> WORK TASK
Exactly as given, output all the records that follow.

> MATERIAL PROVIDED
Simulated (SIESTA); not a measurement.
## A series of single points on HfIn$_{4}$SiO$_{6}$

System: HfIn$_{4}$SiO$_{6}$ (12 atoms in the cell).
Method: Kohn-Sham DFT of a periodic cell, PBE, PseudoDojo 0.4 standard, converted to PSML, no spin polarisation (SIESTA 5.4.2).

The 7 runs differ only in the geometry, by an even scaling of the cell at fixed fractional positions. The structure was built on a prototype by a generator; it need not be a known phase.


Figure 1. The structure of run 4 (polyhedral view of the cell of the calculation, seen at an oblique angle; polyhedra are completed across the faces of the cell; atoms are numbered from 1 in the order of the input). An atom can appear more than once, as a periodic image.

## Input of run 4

> RESULT
Simulated (SIESTA); not a measurement.
## A series of single points on HfIn$_{4}$SiO$_{6}$

System: HfIn$_{4}$SiO$_{6}$ (12 atoms in the cell).
Method: Kohn-Sham DFT of a periodic cell, PBE, PseudoDojo 0.4 standard, converted to PSML, no spin polarisation (SIESTA 5.4.2).

The 7 runs differ only in the geometry, by an even scaling of the cell at fixed fractional positions. The structure was built on a prototype by a generator; it need not be a known phase.


Figure 1. The structure of run 4 (polyhedral view of the cell of the calculation, seen at an oblique angle; polyhedra are completed across the faces of the cell; atoms are numbered from 1 in the order of the input). An atom can appear more than once, as a periodic image.

## Input of run 4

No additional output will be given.